Requirement: Word for word, set down every record that appears below.

━━━━━━━━

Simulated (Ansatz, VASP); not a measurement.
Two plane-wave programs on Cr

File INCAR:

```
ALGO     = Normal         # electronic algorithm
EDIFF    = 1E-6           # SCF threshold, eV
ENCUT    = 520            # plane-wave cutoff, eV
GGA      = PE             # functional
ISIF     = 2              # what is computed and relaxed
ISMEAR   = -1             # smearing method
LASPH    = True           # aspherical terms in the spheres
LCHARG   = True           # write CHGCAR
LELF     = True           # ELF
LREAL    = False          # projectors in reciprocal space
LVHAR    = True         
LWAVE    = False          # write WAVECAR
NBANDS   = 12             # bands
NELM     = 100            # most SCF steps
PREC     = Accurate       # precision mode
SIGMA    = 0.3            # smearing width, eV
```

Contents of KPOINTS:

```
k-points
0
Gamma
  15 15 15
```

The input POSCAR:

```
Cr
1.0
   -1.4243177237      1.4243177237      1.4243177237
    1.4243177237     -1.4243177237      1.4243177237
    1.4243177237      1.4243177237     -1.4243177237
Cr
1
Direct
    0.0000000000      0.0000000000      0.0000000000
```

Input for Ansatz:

━━━━━━━━

Exercise solution:
Simulated (Ansatz, VASP); not a measurement.
Two plane-wave programs on Cr

File INCAR:

```
ALGO     = Normal         # electronic algorithm
EDIFF    = 1E-6           # SCF threshold, eV
ENCUT    = 520            # plane-wave cutoff, eV
GGA      = PE             # functional
ISIF     = 2              # what is computed and relaxed
ISMEAR   = -1             # smearing method
LASPH    = True           # aspherical terms in the spheres
LCHARG   = True           # write CHGCAR
LELF     = True           # ELF
LREAL    = False          # projectors in reciprocal space
LVHAR    = True         
LWAVE    = False          # write WAVECAR
NBANDS   = 12             # bands
NELM     = 100            # most SCF steps
PREC     = Accurate       # precision mode
SIGMA    = 0.3            # smearing width, eV
```

Contents of KPOINTS:

```
k-points
0
Gamma
  15 15 15
```

The input POSCAR:

```
Cr
1.0
   -1.4243177237      1.4243177237      1.4243177237
    1.4243177237     -1.4243177237      1.4243177237
    1.4243177237      1.4243177237     -1.4243177237
Cr
1
Direct
    0.0000000000      0.0000000000      0.0000000000
```

Input for Ansatz:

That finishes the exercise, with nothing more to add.